====================

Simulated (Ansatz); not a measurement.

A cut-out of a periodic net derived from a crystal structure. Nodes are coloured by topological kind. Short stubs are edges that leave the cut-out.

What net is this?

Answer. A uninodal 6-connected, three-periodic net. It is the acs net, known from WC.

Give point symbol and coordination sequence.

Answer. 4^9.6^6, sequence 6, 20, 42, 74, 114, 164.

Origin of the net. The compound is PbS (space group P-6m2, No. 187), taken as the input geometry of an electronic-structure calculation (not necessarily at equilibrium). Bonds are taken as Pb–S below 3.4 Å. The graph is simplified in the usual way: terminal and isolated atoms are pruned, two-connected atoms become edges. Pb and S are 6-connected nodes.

====================

_Assigned task_
Word for word, restate the lines of the data above that fall between the line holding "Answer. A uninodal" and the line holding "Answer. 4^9.6^6, sequence", inclusive, and no other lines.

_Written response_
Answer. A uninodal 6-connected, three-periodic net. It is the acs net, known from WC.

Give point symbol and coordination sequence.

Answer. 4^9.6^6, sequence 6, 20, 42, 74, 114, 164.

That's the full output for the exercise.